→ ACTIVITY
Nothing but the lines from the top of the following entries through the line with "Method: DFT PBE, scalar-relativistic, plane" should be printed, exactly as they are.

→ DATA RECORDS
^^^^^^^^
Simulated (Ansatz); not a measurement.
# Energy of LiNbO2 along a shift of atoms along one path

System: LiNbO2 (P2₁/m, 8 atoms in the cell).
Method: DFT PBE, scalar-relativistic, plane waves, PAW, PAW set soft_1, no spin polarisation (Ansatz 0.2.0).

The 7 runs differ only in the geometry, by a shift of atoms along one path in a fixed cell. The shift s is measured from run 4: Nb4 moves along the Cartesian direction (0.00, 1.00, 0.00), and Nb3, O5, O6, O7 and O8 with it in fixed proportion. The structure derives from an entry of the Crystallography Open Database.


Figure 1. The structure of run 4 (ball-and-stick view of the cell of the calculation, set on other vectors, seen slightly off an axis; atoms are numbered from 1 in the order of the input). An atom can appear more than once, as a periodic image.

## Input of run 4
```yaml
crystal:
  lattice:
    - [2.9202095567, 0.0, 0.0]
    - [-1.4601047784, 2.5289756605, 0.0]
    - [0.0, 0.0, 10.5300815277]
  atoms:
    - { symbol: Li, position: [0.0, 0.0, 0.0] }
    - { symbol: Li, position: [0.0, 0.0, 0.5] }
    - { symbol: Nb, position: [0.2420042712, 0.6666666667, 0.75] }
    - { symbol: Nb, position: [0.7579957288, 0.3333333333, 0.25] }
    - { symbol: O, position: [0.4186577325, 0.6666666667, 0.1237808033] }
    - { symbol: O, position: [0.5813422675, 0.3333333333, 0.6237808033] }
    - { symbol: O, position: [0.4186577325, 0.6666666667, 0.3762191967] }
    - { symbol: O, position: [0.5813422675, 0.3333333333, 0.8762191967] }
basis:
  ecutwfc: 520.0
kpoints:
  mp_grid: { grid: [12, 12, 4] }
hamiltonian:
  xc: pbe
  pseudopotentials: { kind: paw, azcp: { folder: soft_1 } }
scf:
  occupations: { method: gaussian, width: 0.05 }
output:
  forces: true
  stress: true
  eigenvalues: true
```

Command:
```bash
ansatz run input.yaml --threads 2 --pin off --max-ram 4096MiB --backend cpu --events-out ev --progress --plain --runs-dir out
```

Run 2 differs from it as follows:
^^^^^^^^

→ ANSWER BOX
Simulated (Ansatz); not a measurement.
# Energy of LiNbO2 along a shift of atoms along one path

System: LiNbO2 (P2₁/m, 8 atoms in the cell).
Method: DFT PBE, scalar-relativistic, plane waves, PAW, PAW set soft_1, no spin polarisation (Ansatz 0.2.0).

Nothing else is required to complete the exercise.